Content starts
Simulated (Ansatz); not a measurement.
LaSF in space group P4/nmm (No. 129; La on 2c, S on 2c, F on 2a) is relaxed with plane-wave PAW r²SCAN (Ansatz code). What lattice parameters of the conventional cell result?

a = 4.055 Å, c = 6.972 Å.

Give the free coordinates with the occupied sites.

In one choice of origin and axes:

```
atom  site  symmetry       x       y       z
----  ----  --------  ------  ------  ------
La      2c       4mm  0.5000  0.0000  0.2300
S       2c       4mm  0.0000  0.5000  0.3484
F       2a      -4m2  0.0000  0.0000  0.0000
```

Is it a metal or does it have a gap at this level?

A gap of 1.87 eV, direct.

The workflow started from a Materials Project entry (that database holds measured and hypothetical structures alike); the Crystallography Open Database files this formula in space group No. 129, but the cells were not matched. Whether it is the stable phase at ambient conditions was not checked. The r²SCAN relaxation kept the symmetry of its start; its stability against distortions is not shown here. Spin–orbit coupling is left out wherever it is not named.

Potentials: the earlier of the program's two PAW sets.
Content ends

▶ **WORK ITEM**:
Write out exactly the lines above between the line with "In one choice" and the line with "A gap of 1.87 eV, direct.", inclusive, and nothing beyond them.

▶ **RESULT**:
In one choice of origin and axes:

```
atom  site  symmetry       x       y       z
----  ----  --------  ------  ------  ------
La      2c       4mm  0.5000  0.0000  0.2300
S       2c       4mm  0.0000  0.5000  0.3484
F       2a      -4m2  0.0000  0.0000  0.0000
```

Is it a metal or does it have a gap at this level?

A gap of 1.87 eV, direct.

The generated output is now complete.